Task item:
Print each entry verbatim.

Record excerpts:
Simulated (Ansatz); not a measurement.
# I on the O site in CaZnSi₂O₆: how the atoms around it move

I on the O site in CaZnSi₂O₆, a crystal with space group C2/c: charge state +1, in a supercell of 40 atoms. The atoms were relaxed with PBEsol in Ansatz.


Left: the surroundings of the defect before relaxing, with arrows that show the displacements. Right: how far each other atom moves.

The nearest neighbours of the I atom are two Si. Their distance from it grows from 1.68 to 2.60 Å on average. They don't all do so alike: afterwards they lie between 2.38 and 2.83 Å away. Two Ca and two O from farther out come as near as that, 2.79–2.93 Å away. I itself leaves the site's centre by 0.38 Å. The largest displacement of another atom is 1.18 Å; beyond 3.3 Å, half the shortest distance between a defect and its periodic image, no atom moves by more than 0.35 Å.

Answer box:
Simulated (Ansatz); not a measurement.
# I on the O site in CaZnSi₂O₆: how the atoms around it move

I on the O site in CaZnSi₂O₆, a crystal with space group C2/c: charge state +1, in a supercell of 40 atoms. The atoms were relaxed with PBEsol in Ansatz.


Left: the surroundings of the defect before relaxing, with arrows that show the displacements. Right: how far each other atom moves.

The nearest neighbours of the I atom are two Si. Their distance from it grows from 1.68 to 2.60 Å on average. They don't all do so alike: afterwards they lie between 2.38 and 2.83 Å away. Two Ca and two O from farther out come as near as that, 2.79–2.93 Å away. I itself leaves the site's centre by 0.38 Å. The largest displacement of another atom is 1.18 Å; beyond 3.3 Å, half the shortest distance between a defect and its periodic image, no atom moves by more than 0.35 Å.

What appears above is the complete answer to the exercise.